REQUIREMENT:
Only part of the listing is needed, namely the lines from its start through the line with "One atom of each set is listed.", and they should be retyped exactly.

══ GIVEN ENTRIES

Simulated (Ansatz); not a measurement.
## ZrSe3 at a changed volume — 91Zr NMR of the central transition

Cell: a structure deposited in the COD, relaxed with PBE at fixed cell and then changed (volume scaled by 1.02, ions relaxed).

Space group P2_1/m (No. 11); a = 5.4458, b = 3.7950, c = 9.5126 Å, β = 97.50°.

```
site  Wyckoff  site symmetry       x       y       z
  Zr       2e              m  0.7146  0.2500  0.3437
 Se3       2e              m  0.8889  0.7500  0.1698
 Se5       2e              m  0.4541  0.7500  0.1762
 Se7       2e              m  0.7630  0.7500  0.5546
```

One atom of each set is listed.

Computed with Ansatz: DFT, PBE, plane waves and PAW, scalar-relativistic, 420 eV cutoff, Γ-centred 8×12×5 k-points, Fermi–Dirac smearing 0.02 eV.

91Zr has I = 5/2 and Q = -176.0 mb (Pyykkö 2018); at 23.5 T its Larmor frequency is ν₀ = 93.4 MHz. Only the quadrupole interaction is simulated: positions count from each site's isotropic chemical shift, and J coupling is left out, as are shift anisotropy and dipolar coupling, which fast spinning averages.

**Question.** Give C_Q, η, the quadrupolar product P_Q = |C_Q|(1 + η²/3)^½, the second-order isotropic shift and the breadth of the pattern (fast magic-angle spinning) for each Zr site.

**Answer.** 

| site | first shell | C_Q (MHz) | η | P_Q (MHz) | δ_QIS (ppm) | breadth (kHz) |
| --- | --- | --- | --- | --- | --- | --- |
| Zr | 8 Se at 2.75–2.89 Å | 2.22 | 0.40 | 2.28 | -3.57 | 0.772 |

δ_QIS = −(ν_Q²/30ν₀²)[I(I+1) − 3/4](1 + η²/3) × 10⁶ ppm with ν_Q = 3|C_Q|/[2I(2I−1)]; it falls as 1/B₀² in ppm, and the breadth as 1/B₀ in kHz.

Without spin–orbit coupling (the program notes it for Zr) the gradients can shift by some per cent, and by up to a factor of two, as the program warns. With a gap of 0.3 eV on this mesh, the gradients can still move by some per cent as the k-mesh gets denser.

════

WORKED SOLUTION:
Simulated (Ansatz); not a measurement.
## ZrSe3 at a changed volume — 91Zr NMR of the central transition

Cell: a structure deposited in the COD, relaxed with PBE at fixed cell and then changed (volume scaled by 1.02, ions relaxed).

Space group P2_1/m (No. 11); a = 5.4458, b = 3.7950, c = 9.5126 Å, β = 97.50°.

```
site  Wyckoff  site symmetry       x       y       z
  Zr       2e              m  0.7146  0.2500  0.3437
 Se3       2e              m  0.8889  0.7500  0.1698
 Se5       2e              m  0.4541  0.7500  0.1762
 Se7       2e              m  0.7630  0.7500  0.5546
```

One atom of each set is listed.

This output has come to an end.